» **WORK ITEM**: Below is a listing. Set down exactly the lines from the one containing "The job ended" through the one containing "Relaxation steps marked", both ends included, and leave out the rest.

Top of DATASET RECORDS

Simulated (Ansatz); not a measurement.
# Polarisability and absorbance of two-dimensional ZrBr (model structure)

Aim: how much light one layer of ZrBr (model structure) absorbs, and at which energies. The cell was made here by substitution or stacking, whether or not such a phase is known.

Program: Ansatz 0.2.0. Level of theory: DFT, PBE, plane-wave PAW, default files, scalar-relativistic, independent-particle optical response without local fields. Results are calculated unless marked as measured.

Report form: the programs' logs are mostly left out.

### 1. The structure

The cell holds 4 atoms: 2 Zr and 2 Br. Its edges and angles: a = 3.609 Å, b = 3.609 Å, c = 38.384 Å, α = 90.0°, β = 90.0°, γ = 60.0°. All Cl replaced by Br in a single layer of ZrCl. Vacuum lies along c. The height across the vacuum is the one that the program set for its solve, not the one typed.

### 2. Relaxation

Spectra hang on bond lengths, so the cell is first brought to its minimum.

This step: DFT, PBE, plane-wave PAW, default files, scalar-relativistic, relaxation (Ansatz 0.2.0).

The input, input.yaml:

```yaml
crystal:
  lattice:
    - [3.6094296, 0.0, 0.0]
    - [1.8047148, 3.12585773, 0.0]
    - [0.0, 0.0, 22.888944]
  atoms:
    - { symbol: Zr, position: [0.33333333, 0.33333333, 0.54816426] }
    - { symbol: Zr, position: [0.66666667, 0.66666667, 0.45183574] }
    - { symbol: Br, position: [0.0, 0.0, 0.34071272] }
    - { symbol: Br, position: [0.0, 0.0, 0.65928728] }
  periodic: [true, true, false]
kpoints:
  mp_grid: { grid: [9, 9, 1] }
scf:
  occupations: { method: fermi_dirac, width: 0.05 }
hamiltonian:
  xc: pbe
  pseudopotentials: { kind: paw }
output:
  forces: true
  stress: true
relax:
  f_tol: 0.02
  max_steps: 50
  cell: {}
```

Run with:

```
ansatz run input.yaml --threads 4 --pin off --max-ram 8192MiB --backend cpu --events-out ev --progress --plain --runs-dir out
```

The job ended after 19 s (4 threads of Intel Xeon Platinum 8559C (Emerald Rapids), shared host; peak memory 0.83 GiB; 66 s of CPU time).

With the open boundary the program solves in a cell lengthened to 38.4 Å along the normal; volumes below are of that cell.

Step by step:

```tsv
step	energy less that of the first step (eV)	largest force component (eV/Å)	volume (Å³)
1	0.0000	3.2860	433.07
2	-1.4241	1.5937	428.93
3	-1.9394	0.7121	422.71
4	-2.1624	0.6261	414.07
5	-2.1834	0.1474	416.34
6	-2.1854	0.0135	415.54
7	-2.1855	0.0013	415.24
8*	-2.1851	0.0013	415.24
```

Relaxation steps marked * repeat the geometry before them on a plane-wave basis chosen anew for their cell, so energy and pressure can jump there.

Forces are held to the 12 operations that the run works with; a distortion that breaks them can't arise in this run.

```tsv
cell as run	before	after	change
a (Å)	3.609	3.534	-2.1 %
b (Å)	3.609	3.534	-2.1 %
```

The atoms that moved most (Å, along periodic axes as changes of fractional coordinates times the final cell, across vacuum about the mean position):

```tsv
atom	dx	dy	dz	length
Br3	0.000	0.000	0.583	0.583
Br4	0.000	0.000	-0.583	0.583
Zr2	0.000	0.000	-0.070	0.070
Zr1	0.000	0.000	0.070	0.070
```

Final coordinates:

Bottom of DATASET RECORDS

» **TASK SOLUTION**:
The job ended after 19 s (4 threads of Intel Xeon Platinum 8559C (Emerald Rapids), shared host; peak memory 0.83 GiB; 66 s of CPU time).

With the open boundary the program solves in a cell lengthened to 38.4 Å along the normal; volumes below are of that cell.

Step by step:

```tsv
step	energy less that of the first step (eV)	largest force component (eV/Å)	volume (Å³)
1	0.0000	3.2860	433.07
2	-1.4241	1.5937	428.93
3	-1.9394	0.7121	422.71
4	-2.1624	0.6261	414.07
5	-2.1834	0.1474	416.34
6	-2.1854	0.0135	415.54
7	-2.1855	0.0013	415.24
8*	-2.1851	0.0013	415.24
```

Relaxation steps marked * repeat the geometry before them on a plane-wave basis chosen anew for their cell, so energy and pressure can jump there.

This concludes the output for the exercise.